WORK INSTRUCTION: What is wanted is every record, duplicated word for word.

DATA SECTION:
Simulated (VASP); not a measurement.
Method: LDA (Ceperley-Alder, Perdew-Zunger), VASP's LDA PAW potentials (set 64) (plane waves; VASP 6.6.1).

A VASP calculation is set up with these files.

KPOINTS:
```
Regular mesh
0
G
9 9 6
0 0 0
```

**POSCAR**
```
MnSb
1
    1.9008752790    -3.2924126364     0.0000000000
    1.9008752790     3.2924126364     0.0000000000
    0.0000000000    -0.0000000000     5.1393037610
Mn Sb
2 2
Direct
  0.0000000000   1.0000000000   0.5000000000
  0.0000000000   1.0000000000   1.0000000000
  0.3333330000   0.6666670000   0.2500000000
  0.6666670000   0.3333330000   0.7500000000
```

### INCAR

YOUR SOLUTION:
Simulated (VASP); not a measurement.
Method: LDA (Ceperley-Alder, Perdew-Zunger), VASP's LDA PAW potentials (set 64) (plane waves; VASP 6.6.1).

A VASP calculation is set up with these files.

KPOINTS:
```
Regular mesh
0
G
9 9 6
0 0 0
```

**POSCAR**
```
MnSb
1
    1.9008752790    -3.2924126364     0.0000000000
    1.9008752790     3.2924126364     0.0000000000
    0.0000000000    -0.0000000000     5.1393037610
Mn Sb
2 2
Direct
  0.0000000000   1.0000000000   0.5000000000
  0.0000000000   1.0000000000   1.0000000000
  0.3333330000   0.6666670000   0.2500000000
  0.6666670000   0.3333330000   0.7500000000
```

### INCAR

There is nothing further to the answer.